- [ASSIGNMENT]: Reproduce, please, only the lines from the first line below to the line containing "Question: Which one is relaxed?", inclusive.

- [STUDY MATERIAL]:
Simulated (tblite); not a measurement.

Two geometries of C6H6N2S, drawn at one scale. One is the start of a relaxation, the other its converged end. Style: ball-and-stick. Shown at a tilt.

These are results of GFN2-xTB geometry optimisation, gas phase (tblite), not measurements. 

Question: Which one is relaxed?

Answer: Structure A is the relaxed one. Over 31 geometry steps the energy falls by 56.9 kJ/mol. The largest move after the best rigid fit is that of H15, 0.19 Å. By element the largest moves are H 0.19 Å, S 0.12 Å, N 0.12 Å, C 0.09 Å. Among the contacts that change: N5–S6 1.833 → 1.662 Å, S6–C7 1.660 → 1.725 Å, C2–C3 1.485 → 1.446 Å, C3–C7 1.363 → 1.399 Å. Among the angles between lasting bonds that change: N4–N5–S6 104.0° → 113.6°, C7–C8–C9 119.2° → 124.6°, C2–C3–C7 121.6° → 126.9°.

- [ANSWER BOX]:
Simulated (tblite); not a measurement.

Two geometries of C6H6N2S, drawn at one scale. One is the start of a relaxation, the other its converged end. Style: ball-and-stick. Shown at a tilt.

These are results of GFN2-xTB geometry optimisation, gas phase (tblite), not measurements. 

Question: Which one is relaxed?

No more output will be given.